Assignment:
In the material below, find the line with "Q: The run is" and the line with "A: Band gap", then output those two lines and every line between them, exactly.

Exercise data:
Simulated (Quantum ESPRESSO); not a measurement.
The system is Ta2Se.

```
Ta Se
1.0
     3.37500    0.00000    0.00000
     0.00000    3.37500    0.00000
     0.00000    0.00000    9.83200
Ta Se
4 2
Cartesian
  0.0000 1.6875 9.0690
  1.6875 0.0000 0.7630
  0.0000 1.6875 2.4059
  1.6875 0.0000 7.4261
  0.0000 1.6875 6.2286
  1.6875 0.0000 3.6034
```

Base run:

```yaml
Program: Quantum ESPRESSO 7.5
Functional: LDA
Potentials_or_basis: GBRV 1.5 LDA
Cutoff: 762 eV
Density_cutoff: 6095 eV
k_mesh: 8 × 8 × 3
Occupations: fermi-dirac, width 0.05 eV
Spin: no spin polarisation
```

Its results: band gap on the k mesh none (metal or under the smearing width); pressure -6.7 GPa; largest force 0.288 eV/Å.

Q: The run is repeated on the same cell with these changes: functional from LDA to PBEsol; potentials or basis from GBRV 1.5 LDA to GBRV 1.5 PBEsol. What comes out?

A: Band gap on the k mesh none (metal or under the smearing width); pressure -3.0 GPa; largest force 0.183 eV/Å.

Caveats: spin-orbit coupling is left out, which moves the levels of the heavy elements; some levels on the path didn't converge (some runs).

Your solution:
Q: The run is repeated on the same cell with these changes: functional from LDA to PBEsol; potentials or basis from GBRV 1.5 LDA to GBRV 1.5 PBEsol. What comes out?

A: Band gap on the k mesh none (metal or under the smearing width); pressure -3.0 GPa; largest force 0.183 eV/Å.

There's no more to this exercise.